**Work order:** What follows is a set of records. Repeat them word for word.

**Data supplied:**
*** Block opens ***

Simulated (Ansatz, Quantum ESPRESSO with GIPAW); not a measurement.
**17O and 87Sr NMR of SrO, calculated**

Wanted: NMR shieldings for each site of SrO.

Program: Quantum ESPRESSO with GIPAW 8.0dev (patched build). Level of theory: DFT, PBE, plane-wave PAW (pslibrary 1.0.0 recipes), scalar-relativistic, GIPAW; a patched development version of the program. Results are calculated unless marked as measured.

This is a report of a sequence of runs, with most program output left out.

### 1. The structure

*** Block closes ***

**Reply:**
Simulated (Ansatz, Quantum ESPRESSO with GIPAW); not a measurement.
**17O and 87Sr NMR of SrO, calculated**

Wanted: NMR shieldings for each site of SrO.

Program: Quantum ESPRESSO with GIPAW 8.0dev (patched build). Level of theory: DFT, PBE, plane-wave PAW (pslibrary 1.0.0 recipes), scalar-relativistic, GIPAW; a patched development version of the program. Results are calculated unless marked as measured.

This is a report of a sequence of runs, with most program output left out.

### 1. The structure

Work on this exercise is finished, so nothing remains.